* **Data listing**
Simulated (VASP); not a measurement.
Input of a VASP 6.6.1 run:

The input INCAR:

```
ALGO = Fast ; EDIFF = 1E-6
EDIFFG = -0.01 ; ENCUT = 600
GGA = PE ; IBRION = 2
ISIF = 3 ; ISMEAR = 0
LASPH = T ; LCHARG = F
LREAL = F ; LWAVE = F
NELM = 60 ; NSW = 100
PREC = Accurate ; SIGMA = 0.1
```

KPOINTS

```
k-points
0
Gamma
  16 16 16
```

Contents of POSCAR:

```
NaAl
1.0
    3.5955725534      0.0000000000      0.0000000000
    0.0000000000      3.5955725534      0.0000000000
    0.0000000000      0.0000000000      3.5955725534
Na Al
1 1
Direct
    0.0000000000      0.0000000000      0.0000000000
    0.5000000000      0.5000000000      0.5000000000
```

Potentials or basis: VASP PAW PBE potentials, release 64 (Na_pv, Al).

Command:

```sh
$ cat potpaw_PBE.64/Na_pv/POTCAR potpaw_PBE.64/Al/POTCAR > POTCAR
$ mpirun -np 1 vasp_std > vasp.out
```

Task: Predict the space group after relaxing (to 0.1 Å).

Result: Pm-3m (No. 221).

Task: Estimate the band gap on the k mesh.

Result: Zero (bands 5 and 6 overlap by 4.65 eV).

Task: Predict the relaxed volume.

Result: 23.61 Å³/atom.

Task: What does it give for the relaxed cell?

* **Work task**
Everything in the material should be repeated exactly as written.

* **Task response**
Simulated (VASP); not a measurement.
Input of a VASP 6.6.1 run:

The input INCAR:

```
ALGO = Fast ; EDIFF = 1E-6
EDIFFG = -0.01 ; ENCUT = 600
GGA = PE ; IBRION = 2
ISIF = 3 ; ISMEAR = 0
LASPH = T ; LCHARG = F
LREAL = F ; LWAVE = F
NELM = 60 ; NSW = 100
PREC = Accurate ; SIGMA = 0.1
```

KPOINTS

```
k-points
0
Gamma
  16 16 16
```

Contents of POSCAR:

```
NaAl
1.0
    3.5955725534      0.0000000000      0.0000000000
    0.0000000000      3.5955725534      0.0000000000
    0.0000000000      0.0000000000      3.5955725534
Na Al
1 1
Direct
    0.0000000000      0.0000000000      0.0000000000
    0.5000000000      0.5000000000      0.5000000000
```

Potentials or basis: VASP PAW PBE potentials, release 64 (Na_pv, Al).

Command:

```sh
$ cat potpaw_PBE.64/Na_pv/POTCAR potpaw_PBE.64/Al/POTCAR > POTCAR
$ mpirun -np 1 vasp_std > vasp.out
```

Task: Predict the space group after relaxing (to 0.1 Å).

Result: Pm-3m (No. 221).

Task: Estimate the band gap on the k mesh.

Result: Zero (bands 5 and 6 overlap by 4.65 eV).

Task: Predict the relaxed volume.

Result: 23.61 Å³/atom.

Task: What does it give for the relaxed cell?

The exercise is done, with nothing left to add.